■ STUDY MATERIAL ■
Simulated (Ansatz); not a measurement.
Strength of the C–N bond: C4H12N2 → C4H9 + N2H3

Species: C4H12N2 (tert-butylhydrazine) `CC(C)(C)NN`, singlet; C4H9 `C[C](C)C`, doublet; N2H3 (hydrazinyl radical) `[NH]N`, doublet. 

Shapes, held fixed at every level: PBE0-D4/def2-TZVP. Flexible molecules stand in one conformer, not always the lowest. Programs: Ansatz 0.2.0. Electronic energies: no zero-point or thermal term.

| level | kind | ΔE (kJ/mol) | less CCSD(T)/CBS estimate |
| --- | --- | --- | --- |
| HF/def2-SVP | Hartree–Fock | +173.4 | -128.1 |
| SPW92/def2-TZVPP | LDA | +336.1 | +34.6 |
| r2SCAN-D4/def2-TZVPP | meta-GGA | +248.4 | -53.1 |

■ WORK TASK ■
Retype the records, line for line.

■ ANSWER AREA ■
Simulated (Ansatz); not a measurement.
Strength of the C–N bond: C4H12N2 → C4H9 + N2H3

Species: C4H12N2 (tert-butylhydrazine) `CC(C)(C)NN`, singlet; C4H9 `C[C](C)C`, doublet; N2H3 (hydrazinyl radical) `[NH]N`, doublet. 

Shapes, held fixed at every level: PBE0-D4/def2-TZVP. Flexible molecules stand in one conformer, not always the lowest. Programs: Ansatz 0.2.0. Electronic energies: no zero-point or thermal term.

| level | kind | ΔE (kJ/mol) | less CCSD(T)/CBS estimate |
| --- | --- | --- | --- |
| HF/def2-SVP | Hartree–Fock | +173.4 | -128.1 |
| SPW92/def2-TZVPP | LDA | +336.1 | +34.6 |
| r2SCAN-D4/def2-TZVPP | meta-GGA | +248.4 | -53.1 |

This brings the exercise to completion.